>>>

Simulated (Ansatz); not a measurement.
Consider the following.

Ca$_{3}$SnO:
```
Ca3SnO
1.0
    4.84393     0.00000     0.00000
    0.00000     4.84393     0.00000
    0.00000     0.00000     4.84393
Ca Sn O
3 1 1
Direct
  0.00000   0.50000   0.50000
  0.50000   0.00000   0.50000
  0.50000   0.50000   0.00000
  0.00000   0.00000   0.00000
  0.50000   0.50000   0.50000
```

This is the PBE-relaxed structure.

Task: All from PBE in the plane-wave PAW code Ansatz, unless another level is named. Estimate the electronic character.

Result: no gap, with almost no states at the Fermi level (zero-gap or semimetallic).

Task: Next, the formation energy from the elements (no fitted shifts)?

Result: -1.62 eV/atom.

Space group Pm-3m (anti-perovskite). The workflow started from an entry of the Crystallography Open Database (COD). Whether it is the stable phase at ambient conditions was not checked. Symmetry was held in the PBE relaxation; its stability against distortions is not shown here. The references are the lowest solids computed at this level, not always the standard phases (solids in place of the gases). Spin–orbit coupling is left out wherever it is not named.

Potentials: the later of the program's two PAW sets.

<<<

> Work order: Starting with the first line of the data above, copy each line exactly until you reach the line with "Task: All from"; include that line as well.

> Exercise result:
Simulated (Ansatz); not a measurement.
Consider the following.

Ca$_{3}$SnO:
```
Ca3SnO
1.0
    4.84393     0.00000     0.00000
    0.00000     4.84393     0.00000
    0.00000     0.00000     4.84393
Ca Sn O
3 1 1
Direct
  0.00000   0.50000   0.50000
  0.50000   0.00000   0.50000
  0.50000   0.50000   0.00000
  0.00000   0.00000   0.00000
  0.50000   0.50000   0.50000
```

This is the PBE-relaxed structure.

Task: All from PBE in the plane-wave PAW code Ansatz, unless another level is named. Estimate the electronic character.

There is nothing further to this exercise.